Work item: Repeat the listing below word for word, stopping after the line that contains "Space group Fm-3m".

Data provided:
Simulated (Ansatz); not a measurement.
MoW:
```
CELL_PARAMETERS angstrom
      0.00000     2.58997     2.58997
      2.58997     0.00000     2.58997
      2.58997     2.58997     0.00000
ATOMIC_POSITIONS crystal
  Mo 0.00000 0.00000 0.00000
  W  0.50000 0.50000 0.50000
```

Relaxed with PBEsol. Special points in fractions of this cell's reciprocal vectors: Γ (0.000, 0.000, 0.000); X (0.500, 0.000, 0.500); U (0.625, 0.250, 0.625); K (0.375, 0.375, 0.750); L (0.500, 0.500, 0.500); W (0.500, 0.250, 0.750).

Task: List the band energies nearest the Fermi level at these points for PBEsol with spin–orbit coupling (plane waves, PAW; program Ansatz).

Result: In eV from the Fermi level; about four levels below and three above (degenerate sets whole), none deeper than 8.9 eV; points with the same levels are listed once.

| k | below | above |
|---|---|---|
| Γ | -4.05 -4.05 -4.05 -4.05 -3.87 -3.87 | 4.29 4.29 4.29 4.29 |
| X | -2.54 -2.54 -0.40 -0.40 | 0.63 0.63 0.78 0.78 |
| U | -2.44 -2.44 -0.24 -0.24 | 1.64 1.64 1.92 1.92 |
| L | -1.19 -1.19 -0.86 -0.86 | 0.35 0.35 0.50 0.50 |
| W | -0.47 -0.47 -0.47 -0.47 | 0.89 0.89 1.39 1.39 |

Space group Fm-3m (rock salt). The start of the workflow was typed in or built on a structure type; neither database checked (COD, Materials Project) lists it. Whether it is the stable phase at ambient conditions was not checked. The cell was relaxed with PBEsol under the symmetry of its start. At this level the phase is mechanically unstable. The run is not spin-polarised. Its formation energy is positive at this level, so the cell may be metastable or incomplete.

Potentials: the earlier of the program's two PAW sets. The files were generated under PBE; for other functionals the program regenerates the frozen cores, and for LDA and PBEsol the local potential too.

Exercise response:
Simulated (Ansatz); not a measurement.
MoW:
```
CELL_PARAMETERS angstrom
      0.00000     2.58997     2.58997
      2.58997     0.00000     2.58997
      2.58997     2.58997     0.00000
ATOMIC_POSITIONS crystal
  Mo 0.00000 0.00000 0.00000
  W  0.50000 0.50000 0.50000
```

Relaxed with PBEsol. Special points in fractions of this cell's reciprocal vectors: Γ (0.000, 0.000, 0.000); X (0.500, 0.000, 0.500); U (0.625, 0.250, 0.625); K (0.375, 0.375, 0.750); L (0.500, 0.500, 0.500); W (0.500, 0.250, 0.750).

Task: List the band energies nearest the Fermi level at these points for PBEsol with spin–orbit coupling (plane waves, PAW; program Ansatz).

Result: In eV from the Fermi level; about four levels below and three above (degenerate sets whole), none deeper than 8.9 eV; points with the same levels are listed once.

| k | below | above |
|---|---|---|
| Γ | -4.05 -4.05 -4.05 -4.05 -3.87 -3.87 | 4.29 4.29 4.29 4.29 |
| X | -2.54 -2.54 -0.40 -0.40 | 0.63 0.63 0.78 0.78 |
| U | -2.44 -2.44 -0.24 -0.24 | 1.64 1.64 1.92 1.92 |
| L | -1.19 -1.19 -0.86 -0.86 | 0.35 0.35 0.50 0.50 |
| W | -0.47 -0.47 -0.47 -0.47 | 0.89 0.89 1.39 1.39 |

Space group Fm-3m (rock salt). The start of the workflow was typed in or built on a structure type; neither database checked (COD, Materials Project) lists it. Whether it is the stable phase at ambient conditions was not checked. The cell was relaxed with PBEsol under the symmetry of its start. At this level the phase is mechanically unstable. The run is not spin-polarised. Its formation energy is positive at this level, so the cell may be metastable or incomplete.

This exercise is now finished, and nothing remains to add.